Action item –
Would you return, word for word, the lines of the data below from the line with "Level of theory: GFN2-xTB" through the line with "Question: Which of the two is the end point?", and no others?

Information given –
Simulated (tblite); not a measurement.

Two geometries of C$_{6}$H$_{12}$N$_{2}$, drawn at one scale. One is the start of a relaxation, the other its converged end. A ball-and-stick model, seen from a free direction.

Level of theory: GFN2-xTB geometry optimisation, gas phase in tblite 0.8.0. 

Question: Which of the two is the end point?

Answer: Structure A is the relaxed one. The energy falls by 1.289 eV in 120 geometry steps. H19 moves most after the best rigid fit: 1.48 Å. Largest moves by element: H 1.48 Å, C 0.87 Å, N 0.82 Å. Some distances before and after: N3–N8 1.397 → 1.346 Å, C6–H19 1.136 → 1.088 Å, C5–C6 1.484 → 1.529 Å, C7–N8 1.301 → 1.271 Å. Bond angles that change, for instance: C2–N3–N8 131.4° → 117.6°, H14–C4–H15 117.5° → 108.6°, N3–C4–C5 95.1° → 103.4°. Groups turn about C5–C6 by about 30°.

Result –
Level of theory: GFN2-xTB geometry optimisation, gas phase in tblite 0.8.0. 

Question: Which of the two is the end point?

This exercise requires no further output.